§ DATA EXTRACT
Segment Open

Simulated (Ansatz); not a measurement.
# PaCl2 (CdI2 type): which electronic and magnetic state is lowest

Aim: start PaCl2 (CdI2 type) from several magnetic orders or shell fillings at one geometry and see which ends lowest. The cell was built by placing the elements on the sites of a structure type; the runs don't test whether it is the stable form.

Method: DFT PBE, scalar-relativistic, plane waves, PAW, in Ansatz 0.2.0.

Segment Closed

§ WORK ITEM
Would you copy the whole listing exactly?

§ TASK OUTPUT
Simulated (Ansatz); not a measurement.
# PaCl2 (CdI2 type): which electronic and magnetic state is lowest

Aim: start PaCl2 (CdI2 type) from several magnetic orders or shell fillings at one geometry and see which ends lowest. The cell was built by placing the elements on the sites of a structure type; the runs don't test whether it is the stable form.

Method: DFT PBE, scalar-relativistic, plane waves, PAW, in Ansatz 0.2.0.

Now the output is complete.